Provided records Start Marker
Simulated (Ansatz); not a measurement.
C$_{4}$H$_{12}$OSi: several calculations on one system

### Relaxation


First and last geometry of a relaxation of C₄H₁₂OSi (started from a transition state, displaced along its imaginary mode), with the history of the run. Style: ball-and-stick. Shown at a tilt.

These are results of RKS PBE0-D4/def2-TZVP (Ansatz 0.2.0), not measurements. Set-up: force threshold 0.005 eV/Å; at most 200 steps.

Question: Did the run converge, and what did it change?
Provided records End Marker

A full, exact copy of the entries is the required answer.

Simulated (Ansatz); not a measurement.
C$_{4}$H$_{12}$OSi: several calculations on one system

### Relaxation


First and last geometry of a relaxation of C₄H₁₂OSi (started from a transition state, displaced along its imaginary mode), with the history of the run. Style: ball-and-stick. Shown at a tilt.

These are results of RKS PBE0-D4/def2-TZVP (Ansatz 0.2.0), not measurements. Set-up: force threshold 0.005 eV/Å; at most 200 steps.

Question: Did the run converge, and what did it change?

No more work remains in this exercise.